Recorded information -
BEGIN

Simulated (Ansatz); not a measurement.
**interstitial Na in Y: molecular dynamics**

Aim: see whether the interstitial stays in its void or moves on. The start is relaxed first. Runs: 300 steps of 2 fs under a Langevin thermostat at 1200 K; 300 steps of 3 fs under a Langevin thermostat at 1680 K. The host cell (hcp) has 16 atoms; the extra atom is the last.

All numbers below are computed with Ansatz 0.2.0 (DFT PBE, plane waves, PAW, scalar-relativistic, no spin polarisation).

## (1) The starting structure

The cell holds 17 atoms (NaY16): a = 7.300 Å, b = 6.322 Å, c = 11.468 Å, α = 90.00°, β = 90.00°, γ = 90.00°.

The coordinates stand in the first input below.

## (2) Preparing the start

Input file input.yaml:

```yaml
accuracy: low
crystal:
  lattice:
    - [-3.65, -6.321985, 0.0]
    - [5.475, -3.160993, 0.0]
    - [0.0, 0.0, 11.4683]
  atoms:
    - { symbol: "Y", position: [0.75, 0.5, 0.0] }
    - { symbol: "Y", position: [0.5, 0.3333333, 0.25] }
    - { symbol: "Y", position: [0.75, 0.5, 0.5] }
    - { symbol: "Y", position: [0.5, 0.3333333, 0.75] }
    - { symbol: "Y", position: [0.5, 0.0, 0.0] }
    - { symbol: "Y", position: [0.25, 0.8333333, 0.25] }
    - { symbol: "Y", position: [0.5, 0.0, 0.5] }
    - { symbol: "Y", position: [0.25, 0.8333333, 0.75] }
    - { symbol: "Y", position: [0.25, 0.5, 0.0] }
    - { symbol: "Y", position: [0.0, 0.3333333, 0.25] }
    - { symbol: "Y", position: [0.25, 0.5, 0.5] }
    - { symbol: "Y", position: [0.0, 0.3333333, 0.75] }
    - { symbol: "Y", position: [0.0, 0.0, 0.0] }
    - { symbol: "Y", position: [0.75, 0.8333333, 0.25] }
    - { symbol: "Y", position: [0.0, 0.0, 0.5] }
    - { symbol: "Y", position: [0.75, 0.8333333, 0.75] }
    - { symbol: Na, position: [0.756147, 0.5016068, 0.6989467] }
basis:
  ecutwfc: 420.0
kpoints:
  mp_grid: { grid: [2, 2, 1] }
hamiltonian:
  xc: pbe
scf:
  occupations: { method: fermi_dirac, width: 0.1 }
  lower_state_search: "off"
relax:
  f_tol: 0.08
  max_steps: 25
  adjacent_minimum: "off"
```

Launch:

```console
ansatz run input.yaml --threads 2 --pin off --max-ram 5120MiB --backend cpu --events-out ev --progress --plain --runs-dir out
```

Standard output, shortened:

END

Word for word, restate the data above from its first line down to and including the line with "The cell holds".

Response box -
Simulated (Ansatz); not a measurement.
**interstitial Na in Y: molecular dynamics**

Aim: see whether the interstitial stays in its void or moves on. The start is relaxed first. Runs: 300 steps of 2 fs under a Langevin thermostat at 1200 K; 300 steps of 3 fs under a Langevin thermostat at 1680 K. The host cell (hcp) has 16 atoms; the extra atom is the last.

All numbers below are computed with Ansatz 0.2.0 (DFT PBE, plane waves, PAW, scalar-relativistic, no spin polarisation).

## (1) The starting structure

The cell holds 17 atoms (NaY16): a = 7.300 Å, b = 6.322 Å, c = 11.468 Å, α = 90.00°, β = 90.00°, γ = 90.00°.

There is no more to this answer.